◆ **Supplied data**:
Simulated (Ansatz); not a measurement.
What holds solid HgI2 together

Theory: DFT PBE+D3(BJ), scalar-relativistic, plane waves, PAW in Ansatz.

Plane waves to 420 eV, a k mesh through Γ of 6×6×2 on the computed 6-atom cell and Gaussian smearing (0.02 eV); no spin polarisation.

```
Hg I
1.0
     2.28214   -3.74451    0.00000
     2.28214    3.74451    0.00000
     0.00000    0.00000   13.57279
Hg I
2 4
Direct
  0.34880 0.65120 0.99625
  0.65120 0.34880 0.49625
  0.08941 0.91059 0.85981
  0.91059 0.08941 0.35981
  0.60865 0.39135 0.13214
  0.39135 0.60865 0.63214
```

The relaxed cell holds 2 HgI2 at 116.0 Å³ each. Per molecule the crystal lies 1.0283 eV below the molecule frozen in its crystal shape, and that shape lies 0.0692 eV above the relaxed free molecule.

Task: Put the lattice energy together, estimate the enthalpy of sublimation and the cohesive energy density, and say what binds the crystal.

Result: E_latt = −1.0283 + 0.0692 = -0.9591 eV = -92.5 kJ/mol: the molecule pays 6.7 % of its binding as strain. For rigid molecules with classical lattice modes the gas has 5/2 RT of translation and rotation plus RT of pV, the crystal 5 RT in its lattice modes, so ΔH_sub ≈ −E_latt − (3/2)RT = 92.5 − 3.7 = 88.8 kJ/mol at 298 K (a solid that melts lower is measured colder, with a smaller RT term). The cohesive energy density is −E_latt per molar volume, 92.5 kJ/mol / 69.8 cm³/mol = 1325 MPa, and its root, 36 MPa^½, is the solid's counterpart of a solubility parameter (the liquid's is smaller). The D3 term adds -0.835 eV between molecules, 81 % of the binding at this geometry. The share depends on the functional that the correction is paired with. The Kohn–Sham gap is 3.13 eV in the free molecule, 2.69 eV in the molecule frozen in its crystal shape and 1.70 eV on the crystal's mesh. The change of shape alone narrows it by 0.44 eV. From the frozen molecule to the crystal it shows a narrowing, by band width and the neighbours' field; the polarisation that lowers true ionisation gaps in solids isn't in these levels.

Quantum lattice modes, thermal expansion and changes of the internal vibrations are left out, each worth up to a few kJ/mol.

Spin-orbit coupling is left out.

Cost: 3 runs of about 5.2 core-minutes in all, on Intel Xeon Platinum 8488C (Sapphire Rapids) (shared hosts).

◆ **Required action**:
Only the lines from the beginning of the entries through the line bearing "Task: Put the" should be returned, each exactly as written.

◆ **Your response**:
Simulated (Ansatz); not a measurement.
What holds solid HgI2 together

Theory: DFT PBE+D3(BJ), scalar-relativistic, plane waves, PAW in Ansatz.

Plane waves to 420 eV, a k mesh through Γ of 6×6×2 on the computed 6-atom cell and Gaussian smearing (0.02 eV); no spin polarisation.

```
Hg I
1.0
     2.28214   -3.74451    0.00000
     2.28214    3.74451    0.00000
     0.00000    0.00000   13.57279
Hg I
2 4
Direct
  0.34880 0.65120 0.99625
  0.65120 0.34880 0.49625
  0.08941 0.91059 0.85981
  0.91059 0.08941 0.35981
  0.60865 0.39135 0.13214
  0.39135 0.60865 0.63214
```

The relaxed cell holds 2 HgI2 at 116.0 Å³ each. Per molecule the crystal lies 1.0283 eV below the molecule frozen in its crystal shape, and that shape lies 0.0692 eV above the relaxed free molecule.

Task: Put the lattice energy together, estimate the enthalpy of sublimation and the cohesive energy density, and say what binds the crystal.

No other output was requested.